## Assigned task:
Down to the last character, transcribe every record.

═══

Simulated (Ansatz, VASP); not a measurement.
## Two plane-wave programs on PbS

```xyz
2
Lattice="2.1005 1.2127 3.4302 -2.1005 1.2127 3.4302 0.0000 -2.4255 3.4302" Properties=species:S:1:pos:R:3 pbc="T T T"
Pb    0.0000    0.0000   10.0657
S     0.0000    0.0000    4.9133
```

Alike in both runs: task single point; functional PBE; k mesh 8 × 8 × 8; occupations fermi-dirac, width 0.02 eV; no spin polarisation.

═══

## Exercise output:
Simulated (Ansatz, VASP); not a measurement.
## Two plane-wave programs on PbS

```xyz
2
Lattice="2.1005 1.2127 3.4302 -2.1005 1.2127 3.4302 0.0000 -2.4255 3.4302" Properties=species:S:1:pos:R:3 pbc="T T T"
Pb    0.0000    0.0000   10.0657
S     0.0000    0.0000    4.9133
```

Alike in both runs: task single point; functional PBE; k mesh 8 × 8 × 8; occupations fermi-dirac, width 0.02 eV; no spin polarisation.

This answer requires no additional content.